THE DATA:
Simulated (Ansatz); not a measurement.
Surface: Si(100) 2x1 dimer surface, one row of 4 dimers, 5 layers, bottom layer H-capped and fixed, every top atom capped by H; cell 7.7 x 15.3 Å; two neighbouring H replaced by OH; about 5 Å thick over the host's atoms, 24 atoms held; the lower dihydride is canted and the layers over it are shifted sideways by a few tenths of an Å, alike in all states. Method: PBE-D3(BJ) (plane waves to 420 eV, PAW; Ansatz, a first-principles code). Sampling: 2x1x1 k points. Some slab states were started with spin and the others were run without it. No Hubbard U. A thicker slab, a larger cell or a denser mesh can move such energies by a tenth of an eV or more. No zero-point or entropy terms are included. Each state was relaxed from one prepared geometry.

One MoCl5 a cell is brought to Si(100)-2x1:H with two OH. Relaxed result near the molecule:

ASSIGNED TASK: Output the records in full. Match them exactly.

EXERCISE OUTPUT:
Simulated (Ansatz); not a measurement.
Surface: Si(100) 2x1 dimer surface, one row of 4 dimers, 5 layers, bottom layer H-capped and fixed, every top atom capped by H; cell 7.7 x 15.3 Å; two neighbouring H replaced by OH; about 5 Å thick over the host's atoms, 24 atoms held; the lower dihydride is canted and the layers over it are shifted sideways by a few tenths of an Å, alike in all states. Method: PBE-D3(BJ) (plane waves to 420 eV, PAW; Ansatz, a first-principles code). Sampling: 2x1x1 k points. Some slab states were started with spin and the others were run without it. No Hubbard U. A thicker slab, a larger cell or a denser mesh can move such energies by a tenth of an eV or more. No zero-point or entropy terms are included. Each state was relaxed from one prepared geometry.

One MoCl5 a cell is brought to Si(100)-2x1:H with two OH. Relaxed result near the molecule:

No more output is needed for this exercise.